● Work instruction
Keep only the lines from the top of the listing through the one with "POTCAR, in this", and reproduce them unaltered.

● Source information
------------------------------------------------

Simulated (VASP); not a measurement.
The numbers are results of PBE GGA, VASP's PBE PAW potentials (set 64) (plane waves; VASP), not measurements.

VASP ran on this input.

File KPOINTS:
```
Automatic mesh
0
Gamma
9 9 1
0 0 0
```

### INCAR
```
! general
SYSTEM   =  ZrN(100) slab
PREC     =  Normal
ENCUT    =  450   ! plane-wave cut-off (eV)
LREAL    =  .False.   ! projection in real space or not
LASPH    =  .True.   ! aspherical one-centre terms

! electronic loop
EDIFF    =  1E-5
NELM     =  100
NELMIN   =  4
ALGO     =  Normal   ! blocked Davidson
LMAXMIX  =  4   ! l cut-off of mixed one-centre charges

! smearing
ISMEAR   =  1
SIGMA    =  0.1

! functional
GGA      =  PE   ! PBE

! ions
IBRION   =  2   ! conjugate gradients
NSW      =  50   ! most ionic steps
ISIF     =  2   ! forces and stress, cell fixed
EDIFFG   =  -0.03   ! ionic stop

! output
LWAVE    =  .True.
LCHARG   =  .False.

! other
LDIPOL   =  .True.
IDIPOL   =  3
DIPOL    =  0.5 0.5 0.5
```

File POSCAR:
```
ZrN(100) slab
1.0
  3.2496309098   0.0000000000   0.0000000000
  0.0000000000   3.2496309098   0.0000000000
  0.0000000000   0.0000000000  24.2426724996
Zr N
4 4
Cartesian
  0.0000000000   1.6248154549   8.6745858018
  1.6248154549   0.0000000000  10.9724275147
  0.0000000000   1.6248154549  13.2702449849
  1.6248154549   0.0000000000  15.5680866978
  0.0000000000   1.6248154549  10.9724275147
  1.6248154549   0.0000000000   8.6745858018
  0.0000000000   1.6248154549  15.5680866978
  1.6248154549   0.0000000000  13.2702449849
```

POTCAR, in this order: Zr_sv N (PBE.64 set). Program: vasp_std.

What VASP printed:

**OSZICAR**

------------------------------------------------

● Answer space
Simulated (VASP); not a measurement.
The numbers are results of PBE GGA, VASP's PBE PAW potentials (set 64) (plane waves; VASP), not measurements.

VASP ran on this input.

File KPOINTS:
```
Automatic mesh
0
Gamma
9 9 1
0 0 0
```

### INCAR
```
! general
SYSTEM   =  ZrN(100) slab
PREC     =  Normal
ENCUT    =  450   ! plane-wave cut-off (eV)
LREAL    =  .False.   ! projection in real space or not
LASPH    =  .True.   ! aspherical one-centre terms

! electronic loop
EDIFF    =  1E-5
NELM     =  100
NELMIN   =  4
ALGO     =  Normal   ! blocked Davidson
LMAXMIX  =  4   ! l cut-off of mixed one-centre charges

! smearing
ISMEAR   =  1
SIGMA    =  0.1

! functional
GGA      =  PE   ! PBE

! ions
IBRION   =  2   ! conjugate gradients
NSW      =  50   ! most ionic steps
ISIF     =  2   ! forces and stress, cell fixed
EDIFFG   =  -0.03   ! ionic stop

! output
LWAVE    =  .True.
LCHARG   =  .False.

! other
LDIPOL   =  .True.
IDIPOL   =  3
DIPOL    =  0.5 0.5 0.5
```

File POSCAR:
```
ZrN(100) slab
1.0
  3.2496309098   0.0000000000   0.0000000000
  0.0000000000   3.2496309098   0.0000000000
  0.0000000000   0.0000000000  24.2426724996
Zr N
4 4
Cartesian
  0.0000000000   1.6248154549   8.6745858018
  1.6248154549   0.0000000000  10.9724275147
  0.0000000000   1.6248154549  13.2702449849
  1.6248154549   0.0000000000  15.5680866978
  0.0000000000   1.6248154549  10.9724275147
  1.6248154549   0.0000000000   8.6745858018
  0.0000000000   1.6248154549  15.5680866978
  1.6248154549   0.0000000000  13.2702449849
```

POTCAR, in this order: Zr_sv N (PBE.64 set). Program: vasp_std.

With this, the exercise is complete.